———
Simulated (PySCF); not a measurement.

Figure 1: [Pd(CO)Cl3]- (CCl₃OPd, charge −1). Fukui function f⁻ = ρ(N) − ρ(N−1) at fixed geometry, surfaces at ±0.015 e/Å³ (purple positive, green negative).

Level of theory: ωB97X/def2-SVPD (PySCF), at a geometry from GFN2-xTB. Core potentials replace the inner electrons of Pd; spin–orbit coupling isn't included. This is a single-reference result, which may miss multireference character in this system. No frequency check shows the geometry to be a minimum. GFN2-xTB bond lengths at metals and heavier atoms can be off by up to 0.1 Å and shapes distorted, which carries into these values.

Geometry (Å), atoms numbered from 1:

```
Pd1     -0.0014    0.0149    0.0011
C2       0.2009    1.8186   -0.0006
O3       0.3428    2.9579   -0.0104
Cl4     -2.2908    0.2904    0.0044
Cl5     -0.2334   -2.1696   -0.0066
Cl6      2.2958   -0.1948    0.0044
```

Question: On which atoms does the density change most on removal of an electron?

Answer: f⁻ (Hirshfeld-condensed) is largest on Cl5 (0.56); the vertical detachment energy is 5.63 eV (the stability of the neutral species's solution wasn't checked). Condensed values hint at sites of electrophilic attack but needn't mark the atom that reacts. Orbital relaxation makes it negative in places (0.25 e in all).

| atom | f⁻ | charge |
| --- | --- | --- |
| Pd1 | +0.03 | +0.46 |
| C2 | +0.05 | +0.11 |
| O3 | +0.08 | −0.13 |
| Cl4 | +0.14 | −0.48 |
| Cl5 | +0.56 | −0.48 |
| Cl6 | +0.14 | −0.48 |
———

## Action item
Each line from the start of the listing above through the line containing "Cl5 | +0.56 | −0.48 |" should be copied exactly, please, with no other lines added.

## Exercise answer
Simulated (PySCF); not a measurement.

Figure 1: [Pd(CO)Cl3]- (CCl₃OPd, charge −1). Fukui function f⁻ = ρ(N) − ρ(N−1) at fixed geometry, surfaces at ±0.015 e/Å³ (purple positive, green negative).

Level of theory: ωB97X/def2-SVPD (PySCF), at a geometry from GFN2-xTB. Core potentials replace the inner electrons of Pd; spin–orbit coupling isn't included. This is a single-reference result, which may miss multireference character in this system. No frequency check shows the geometry to be a minimum. GFN2-xTB bond lengths at metals and heavier atoms can be off by up to 0.1 Å and shapes distorted, which carries into these values.

Geometry (Å), atoms numbered from 1:

```
Pd1     -0.0014    0.0149    0.0011
C2       0.2009    1.8186   -0.0006
O3       0.3428    2.9579   -0.0104
Cl4     -2.2908    0.2904    0.0044
Cl5     -0.2334   -2.1696   -0.0066
Cl6      2.2958   -0.1948    0.0044
```

Question: On which atoms does the density change most on removal of an electron?

Answer: f⁻ (Hirshfeld-condensed) is largest on Cl5 (0.56); the vertical detachment energy is 5.63 eV (the stability of the neutral species's solution wasn't checked). Condensed values hint at sites of electrophilic attack but needn't mark the atom that reacts. Orbital relaxation makes it negative in places (0.25 e in all).

| atom | f⁻ | charge |
| --- | --- | --- |
| Pd1 | +0.03 | +0.46 |
| C2 | +0.05 | +0.11 |
| O3 | +0.08 | −0.13 |
| Cl4 | +0.14 | −0.48 |
| Cl5 | +0.56 | −0.48 |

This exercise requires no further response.